**Work item**
Only the first line of the listing and the lines after it, up to and including the one containing "to -1.3 GPa.", should be retyped exactly.

**Dataset content**
---+---
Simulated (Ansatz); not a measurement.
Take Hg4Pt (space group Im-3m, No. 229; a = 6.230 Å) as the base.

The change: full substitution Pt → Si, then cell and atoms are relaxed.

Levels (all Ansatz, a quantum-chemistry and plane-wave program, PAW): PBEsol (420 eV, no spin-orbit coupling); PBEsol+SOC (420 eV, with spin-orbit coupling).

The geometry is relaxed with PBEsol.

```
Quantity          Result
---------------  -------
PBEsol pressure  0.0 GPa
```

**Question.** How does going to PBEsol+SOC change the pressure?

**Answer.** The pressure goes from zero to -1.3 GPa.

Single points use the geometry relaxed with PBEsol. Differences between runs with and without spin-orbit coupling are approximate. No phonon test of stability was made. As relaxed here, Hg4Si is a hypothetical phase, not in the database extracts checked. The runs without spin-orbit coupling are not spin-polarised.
---+---

**Your response**
Simulated (Ansatz); not a measurement.
Take Hg4Pt (space group Im-3m, No. 229; a = 6.230 Å) as the base.

The change: full substitution Pt → Si, then cell and atoms are relaxed.

Levels (all Ansatz, a quantum-chemistry and plane-wave program, PAW): PBEsol (420 eV, no spin-orbit coupling); PBEsol+SOC (420 eV, with spin-orbit coupling).

The geometry is relaxed with PBEsol.

```
Quantity          Result
---------------  -------
PBEsol pressure  0.0 GPa
```

**Question.** How does going to PBEsol+SOC change the pressure?

**Answer.** The pressure goes from zero to -1.3 GPa.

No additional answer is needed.